== Provided data ==
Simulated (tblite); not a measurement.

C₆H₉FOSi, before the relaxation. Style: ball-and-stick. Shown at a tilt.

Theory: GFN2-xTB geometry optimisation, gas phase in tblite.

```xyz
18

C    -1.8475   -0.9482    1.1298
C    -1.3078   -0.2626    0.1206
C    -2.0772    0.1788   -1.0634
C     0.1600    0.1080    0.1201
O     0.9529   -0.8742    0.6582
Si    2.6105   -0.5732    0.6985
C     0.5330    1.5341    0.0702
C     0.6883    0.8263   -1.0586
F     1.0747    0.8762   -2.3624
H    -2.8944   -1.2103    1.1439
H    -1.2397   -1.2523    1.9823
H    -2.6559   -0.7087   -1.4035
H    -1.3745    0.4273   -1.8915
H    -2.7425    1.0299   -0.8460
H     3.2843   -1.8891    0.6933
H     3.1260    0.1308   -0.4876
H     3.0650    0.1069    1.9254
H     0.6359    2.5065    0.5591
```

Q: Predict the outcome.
===

An exact copy of the listing above is needed, so write it out again.

■ Response box:
Simulated (tblite); not a measurement.

C₆H₉FOSi, before the relaxation. Style: ball-and-stick. Shown at a tilt.

Theory: GFN2-xTB geometry optimisation, gas phase in tblite.

```xyz
18

C    -1.8475   -0.9482    1.1298
C    -1.3078   -0.2626    0.1206
C    -2.0772    0.1788   -1.0634
C     0.1600    0.1080    0.1201
O     0.9529   -0.8742    0.6582
Si    2.6105   -0.5732    0.6985
C     0.5330    1.5341    0.0702
C     0.6883    0.8263   -1.0586
F     1.0747    0.8762   -2.3624
H    -2.8944   -1.2103    1.1439
H    -1.2397   -1.2523    1.9823
H    -2.6559   -0.7087   -1.4035
H    -1.3745    0.4273   -1.8915
H    -2.7425    1.0299   -0.8460
H     3.2843   -1.8891    0.6933
H     3.1260    0.1308   -0.4876
H     3.0650    0.1069    1.9254
H     0.6359    2.5065    0.5591
```

Q: Predict the outcome.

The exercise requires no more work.